▸ REQUIREMENT
Below are lines of data, and only some are wanted. Please repeat exactly those from the line that has "Hardware: 1 thread" through the line that has "Problem. Estimate the wall time of this run.".

______

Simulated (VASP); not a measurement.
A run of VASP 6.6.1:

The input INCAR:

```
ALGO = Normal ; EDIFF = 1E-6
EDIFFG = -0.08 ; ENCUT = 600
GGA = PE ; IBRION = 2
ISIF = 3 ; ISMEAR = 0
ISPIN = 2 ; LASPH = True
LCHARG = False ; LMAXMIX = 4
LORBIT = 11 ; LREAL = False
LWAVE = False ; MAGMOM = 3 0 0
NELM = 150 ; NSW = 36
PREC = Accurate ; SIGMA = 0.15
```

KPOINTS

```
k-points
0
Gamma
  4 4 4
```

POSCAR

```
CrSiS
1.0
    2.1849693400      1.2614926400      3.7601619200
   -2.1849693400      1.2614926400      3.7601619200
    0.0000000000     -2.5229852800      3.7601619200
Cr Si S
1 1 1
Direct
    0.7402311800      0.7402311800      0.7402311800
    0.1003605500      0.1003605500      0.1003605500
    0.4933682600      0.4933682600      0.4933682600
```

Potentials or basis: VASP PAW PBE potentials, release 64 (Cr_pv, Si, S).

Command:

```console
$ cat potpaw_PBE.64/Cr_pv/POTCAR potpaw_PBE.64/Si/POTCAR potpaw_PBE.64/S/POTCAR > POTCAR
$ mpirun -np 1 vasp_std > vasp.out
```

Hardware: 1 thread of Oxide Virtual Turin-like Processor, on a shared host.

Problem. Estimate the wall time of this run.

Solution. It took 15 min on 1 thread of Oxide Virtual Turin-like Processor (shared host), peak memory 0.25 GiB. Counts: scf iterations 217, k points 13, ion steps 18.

______

▸ EXERCISE RESPONSE
Hardware: 1 thread of Oxide Virtual Turin-like Processor, on a shared host.

Problem. Estimate the wall time of this run.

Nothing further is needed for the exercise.